- _Excerpted records_
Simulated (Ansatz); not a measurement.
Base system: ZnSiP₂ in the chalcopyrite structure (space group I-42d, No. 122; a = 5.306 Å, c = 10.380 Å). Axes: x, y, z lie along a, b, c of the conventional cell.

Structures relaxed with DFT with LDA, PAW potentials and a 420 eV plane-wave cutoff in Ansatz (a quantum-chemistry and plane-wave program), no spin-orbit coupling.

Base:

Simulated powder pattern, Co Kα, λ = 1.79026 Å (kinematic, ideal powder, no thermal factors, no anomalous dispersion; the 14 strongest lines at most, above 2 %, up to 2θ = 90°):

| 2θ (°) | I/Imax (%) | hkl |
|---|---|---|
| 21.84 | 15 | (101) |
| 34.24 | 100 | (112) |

- _Action item_
Whatever appears in the records must be returned exactly.

- _Written solution_
Simulated (Ansatz); not a measurement.
Base system: ZnSiP₂ in the chalcopyrite structure (space group I-42d, No. 122; a = 5.306 Å, c = 10.380 Å). Axes: x, y, z lie along a, b, c of the conventional cell.

Structures relaxed with DFT with LDA, PAW potentials and a 420 eV plane-wave cutoff in Ansatz (a quantum-chemistry and plane-wave program), no spin-orbit coupling.

Base:

Simulated powder pattern, Co Kα, λ = 1.79026 Å (kinematic, ideal powder, no thermal factors, no anomalous dispersion; the 14 strongest lines at most, above 2 %, up to 2θ = 90°):

| 2θ (°) | I/Imax (%) | hkl |
|---|---|---|
| 21.84 | 15 | (101) |
| 34.24 | 100 | (112) |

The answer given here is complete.